## Required action
Word for word, restate every record.

## Input data
=== Section Start ===

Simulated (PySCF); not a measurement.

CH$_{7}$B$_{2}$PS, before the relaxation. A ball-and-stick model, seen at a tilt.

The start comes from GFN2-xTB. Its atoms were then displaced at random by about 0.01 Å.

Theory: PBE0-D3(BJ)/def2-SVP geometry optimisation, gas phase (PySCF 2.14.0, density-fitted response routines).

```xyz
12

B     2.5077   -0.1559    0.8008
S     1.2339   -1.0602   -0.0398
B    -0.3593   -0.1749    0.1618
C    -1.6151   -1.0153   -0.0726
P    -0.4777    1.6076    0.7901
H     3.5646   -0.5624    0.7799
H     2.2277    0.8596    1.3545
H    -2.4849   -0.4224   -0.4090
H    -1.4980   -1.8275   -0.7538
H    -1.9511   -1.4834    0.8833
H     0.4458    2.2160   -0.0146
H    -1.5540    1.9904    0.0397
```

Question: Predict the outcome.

=== Section End ===

## Exercise output
Simulated (PySCF); not a measurement.

CH$_{7}$B$_{2}$PS, before the relaxation. A ball-and-stick model, seen at a tilt.

The start comes from GFN2-xTB. Its atoms were then displaced at random by about 0.01 Å.

Theory: PBE0-D3(BJ)/def2-SVP geometry optimisation, gas phase (PySCF 2.14.0, density-fitted response routines).

```xyz
12

B     2.5077   -0.1559    0.8008
S     1.2339   -1.0602   -0.0398
B    -0.3593   -0.1749    0.1618
C    -1.6151   -1.0153   -0.0726
P    -0.4777    1.6076    0.7901
H     3.5646   -0.5624    0.7799
H     2.2277    0.8596    1.3545
H    -2.4849   -0.4224   -0.4090
H    -1.4980   -1.8275   -0.7538
H    -1.9511   -1.4834    0.8833
H     0.4458    2.2160   -0.0146
H    -1.5540    1.9904    0.0397
```

Question: Predict the outcome.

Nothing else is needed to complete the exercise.